══ Data
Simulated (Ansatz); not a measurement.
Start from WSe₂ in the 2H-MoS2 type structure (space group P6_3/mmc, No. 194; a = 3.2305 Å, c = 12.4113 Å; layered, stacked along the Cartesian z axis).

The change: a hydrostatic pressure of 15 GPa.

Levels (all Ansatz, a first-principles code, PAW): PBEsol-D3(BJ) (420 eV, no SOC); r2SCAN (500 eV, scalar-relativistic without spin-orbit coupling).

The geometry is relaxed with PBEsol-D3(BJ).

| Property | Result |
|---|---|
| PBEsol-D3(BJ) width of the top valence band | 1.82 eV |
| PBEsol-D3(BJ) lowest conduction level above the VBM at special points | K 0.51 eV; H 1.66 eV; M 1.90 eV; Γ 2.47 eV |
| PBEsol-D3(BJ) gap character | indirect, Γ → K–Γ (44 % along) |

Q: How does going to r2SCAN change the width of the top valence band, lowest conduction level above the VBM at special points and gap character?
════

→ **Brief**: Nothing past the line containing "Γ 2.47 eV |" should be restated; transcribe the material exactly from its first line through that line.

→ **Exercise answer**:
Simulated (Ansatz); not a measurement.
Start from WSe₂ in the 2H-MoS2 type structure (space group P6_3/mmc, No. 194; a = 3.2305 Å, c = 12.4113 Å; layered, stacked along the Cartesian z axis).

The change: a hydrostatic pressure of 15 GPa.

Levels (all Ansatz, a first-principles code, PAW): PBEsol-D3(BJ) (420 eV, no SOC); r2SCAN (500 eV, scalar-relativistic without spin-orbit coupling).

The geometry is relaxed with PBEsol-D3(BJ).

| Property | Result |
|---|---|
| PBEsol-D3(BJ) width of the top valence band | 1.82 eV |
| PBEsol-D3(BJ) lowest conduction level above the VBM at special points | K 0.51 eV; H 1.66 eV; M 1.90 eV; Γ 2.47 eV |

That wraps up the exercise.